◆ Work order ◆
With no word left out, write out the entire listing.

Data provided Start Marker
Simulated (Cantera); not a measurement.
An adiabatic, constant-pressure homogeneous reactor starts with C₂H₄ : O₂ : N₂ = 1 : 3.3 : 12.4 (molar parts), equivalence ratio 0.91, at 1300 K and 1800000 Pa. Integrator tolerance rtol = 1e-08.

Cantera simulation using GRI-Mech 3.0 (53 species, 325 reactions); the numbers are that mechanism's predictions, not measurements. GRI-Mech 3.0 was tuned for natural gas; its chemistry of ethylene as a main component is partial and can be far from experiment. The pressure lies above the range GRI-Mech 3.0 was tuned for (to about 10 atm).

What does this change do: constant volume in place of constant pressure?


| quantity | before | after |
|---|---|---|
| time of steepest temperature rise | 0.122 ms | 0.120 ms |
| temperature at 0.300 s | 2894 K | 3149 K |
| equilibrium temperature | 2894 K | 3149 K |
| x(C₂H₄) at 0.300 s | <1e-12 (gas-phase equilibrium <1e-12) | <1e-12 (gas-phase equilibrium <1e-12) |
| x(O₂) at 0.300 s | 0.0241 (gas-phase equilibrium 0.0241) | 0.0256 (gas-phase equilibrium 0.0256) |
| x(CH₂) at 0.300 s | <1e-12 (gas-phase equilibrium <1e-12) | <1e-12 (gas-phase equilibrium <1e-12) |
Data provided End Marker

◆ Expected answer ◆
Simulated (Cantera); not a measurement.
An adiabatic, constant-pressure homogeneous reactor starts with C₂H₄ : O₂ : N₂ = 1 : 3.3 : 12.4 (molar parts), equivalence ratio 0.91, at 1300 K and 1800000 Pa. Integrator tolerance rtol = 1e-08.

Cantera simulation using GRI-Mech 3.0 (53 species, 325 reactions); the numbers are that mechanism's predictions, not measurements. GRI-Mech 3.0 was tuned for natural gas; its chemistry of ethylene as a main component is partial and can be far from experiment. The pressure lies above the range GRI-Mech 3.0 was tuned for (to about 10 atm).

What does this change do: constant volume in place of constant pressure?


| quantity | before | after |
|---|---|---|
| time of steepest temperature rise | 0.122 ms | 0.120 ms |
| temperature at 0.300 s | 2894 K | 3149 K |
| equilibrium temperature | 2894 K | 3149 K |
| x(C₂H₄) at 0.300 s | <1e-12 (gas-phase equilibrium <1e-12) | <1e-12 (gas-phase equilibrium <1e-12) |
| x(O₂) at 0.300 s | 0.0241 (gas-phase equilibrium 0.0241) | 0.0256 (gas-phase equilibrium 0.0256) |
| x(CH₂) at 0.300 s | <1e-12 (gas-phase equilibrium <1e-12) | <1e-12 (gas-phase equilibrium <1e-12) |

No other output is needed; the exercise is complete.